> _Work order_:
When you reach the line containing "# Mg2V4O8, PBE", stop after it; until then, copy each line of the listing exactly, starting with the first.

> _Data section_:
== Segment start ==
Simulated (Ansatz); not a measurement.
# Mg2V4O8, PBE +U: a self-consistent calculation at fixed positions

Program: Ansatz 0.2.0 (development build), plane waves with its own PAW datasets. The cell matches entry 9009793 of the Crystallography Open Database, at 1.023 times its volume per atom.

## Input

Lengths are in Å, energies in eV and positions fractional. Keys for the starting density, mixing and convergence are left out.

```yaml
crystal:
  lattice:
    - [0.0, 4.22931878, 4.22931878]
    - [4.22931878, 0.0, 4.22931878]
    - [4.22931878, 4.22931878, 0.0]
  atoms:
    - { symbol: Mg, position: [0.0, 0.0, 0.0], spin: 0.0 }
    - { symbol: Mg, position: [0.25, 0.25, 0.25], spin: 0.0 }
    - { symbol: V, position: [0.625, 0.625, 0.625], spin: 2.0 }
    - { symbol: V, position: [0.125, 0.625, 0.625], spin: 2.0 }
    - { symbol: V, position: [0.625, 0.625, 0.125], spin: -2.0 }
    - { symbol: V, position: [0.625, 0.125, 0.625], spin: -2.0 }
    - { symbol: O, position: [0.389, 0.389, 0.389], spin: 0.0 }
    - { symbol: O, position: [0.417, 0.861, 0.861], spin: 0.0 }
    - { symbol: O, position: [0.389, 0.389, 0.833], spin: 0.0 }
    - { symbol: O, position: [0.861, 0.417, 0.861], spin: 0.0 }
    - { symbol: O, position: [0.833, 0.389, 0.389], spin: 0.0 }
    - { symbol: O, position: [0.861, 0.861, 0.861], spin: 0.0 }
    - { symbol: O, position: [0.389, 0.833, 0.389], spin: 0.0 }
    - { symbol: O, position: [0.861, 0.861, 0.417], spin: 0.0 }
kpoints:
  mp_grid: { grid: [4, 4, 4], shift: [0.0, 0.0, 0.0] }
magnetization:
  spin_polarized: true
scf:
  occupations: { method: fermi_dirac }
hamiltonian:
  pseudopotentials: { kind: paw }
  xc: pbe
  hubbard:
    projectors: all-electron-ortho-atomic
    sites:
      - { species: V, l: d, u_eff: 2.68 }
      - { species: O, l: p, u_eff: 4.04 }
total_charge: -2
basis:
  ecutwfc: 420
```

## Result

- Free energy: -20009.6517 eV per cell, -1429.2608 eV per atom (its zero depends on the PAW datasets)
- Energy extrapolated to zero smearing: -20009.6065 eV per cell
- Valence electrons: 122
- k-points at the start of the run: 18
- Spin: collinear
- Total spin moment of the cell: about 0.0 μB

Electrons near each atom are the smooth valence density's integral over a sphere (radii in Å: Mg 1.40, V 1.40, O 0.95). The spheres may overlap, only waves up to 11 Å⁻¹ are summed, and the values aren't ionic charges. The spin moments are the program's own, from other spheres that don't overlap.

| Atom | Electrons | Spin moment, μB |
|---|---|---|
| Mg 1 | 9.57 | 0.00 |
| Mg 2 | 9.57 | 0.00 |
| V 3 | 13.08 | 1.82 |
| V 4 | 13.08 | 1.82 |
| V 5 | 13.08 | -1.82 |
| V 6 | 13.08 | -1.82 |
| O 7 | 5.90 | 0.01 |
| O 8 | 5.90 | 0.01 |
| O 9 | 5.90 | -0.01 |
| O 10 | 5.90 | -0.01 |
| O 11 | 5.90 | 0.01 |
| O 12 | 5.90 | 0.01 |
== Segment end ==

> _Solution_:
Simulated (Ansatz); not a measurement.
# Mg2V4O8, PBE +U: a self-consistent calculation at fixed positions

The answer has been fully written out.